Task item
What you return must match the listing word for word.

____ Data supplied

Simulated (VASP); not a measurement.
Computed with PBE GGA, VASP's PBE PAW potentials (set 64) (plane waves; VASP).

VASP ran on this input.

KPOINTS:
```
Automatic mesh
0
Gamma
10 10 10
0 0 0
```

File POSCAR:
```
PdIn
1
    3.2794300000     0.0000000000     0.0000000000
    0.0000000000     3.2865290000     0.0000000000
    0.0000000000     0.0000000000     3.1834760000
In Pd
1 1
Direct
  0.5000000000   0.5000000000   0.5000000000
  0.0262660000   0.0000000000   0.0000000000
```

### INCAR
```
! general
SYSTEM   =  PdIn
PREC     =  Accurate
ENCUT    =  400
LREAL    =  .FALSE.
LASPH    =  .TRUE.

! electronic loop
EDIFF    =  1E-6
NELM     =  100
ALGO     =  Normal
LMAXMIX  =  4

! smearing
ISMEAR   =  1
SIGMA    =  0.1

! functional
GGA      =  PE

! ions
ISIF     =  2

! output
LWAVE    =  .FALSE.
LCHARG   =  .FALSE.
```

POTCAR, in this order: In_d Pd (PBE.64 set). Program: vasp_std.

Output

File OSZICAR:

________

Your response
Simulated (VASP); not a measurement.
Computed with PBE GGA, VASP's PBE PAW potentials (set 64) (plane waves; VASP).

VASP ran on this input.

KPOINTS:
```
Automatic mesh
0
Gamma
10 10 10
0 0 0
```

File POSCAR:
```
PdIn
1
    3.2794300000     0.0000000000     0.0000000000
    0.0000000000     3.2865290000     0.0000000000
    0.0000000000     0.0000000000     3.1834760000
In Pd
1 1
Direct
  0.5000000000   0.5000000000   0.5000000000
  0.0262660000   0.0000000000   0.0000000000
```

### INCAR
```
! general
SYSTEM   =  PdIn
PREC     =  Accurate
ENCUT    =  400
LREAL    =  .FALSE.
LASPH    =  .TRUE.

! electronic loop
EDIFF    =  1E-6
NELM     =  100
ALGO     =  Normal
LMAXMIX  =  4

! smearing
ISMEAR   =  1
SIGMA    =  0.1

! functional
GGA      =  PE

! ions
ISIF     =  2

! output
LWAVE    =  .FALSE.
LCHARG   =  .FALSE.
```

POTCAR, in this order: In_d Pd (PBE.64 set). Program: vasp_std.

Output

File OSZICAR:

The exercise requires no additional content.